_ _ _ _ _ _ _
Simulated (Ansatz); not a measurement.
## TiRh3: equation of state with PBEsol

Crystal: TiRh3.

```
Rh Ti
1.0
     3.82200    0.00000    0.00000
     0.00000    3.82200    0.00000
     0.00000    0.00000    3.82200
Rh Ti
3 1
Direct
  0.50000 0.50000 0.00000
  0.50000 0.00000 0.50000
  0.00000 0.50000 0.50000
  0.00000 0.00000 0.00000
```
_ _ _ _ _ _ _

> WORK INSTRUCTION
Your task is to repeat the data exactly; please include every line.

> ANSWER AREA
Simulated (Ansatz); not a measurement.
## TiRh3: equation of state with PBEsol

Crystal: TiRh3.

```
Rh Ti
1.0
     3.82200    0.00000    0.00000
     0.00000    3.82200    0.00000
     0.00000    0.00000    3.82200
Rh Ti
3 1
Direct
  0.50000 0.50000 0.00000
  0.50000 0.00000 0.50000
  0.00000 0.50000 0.50000
  0.00000 0.00000 0.00000
```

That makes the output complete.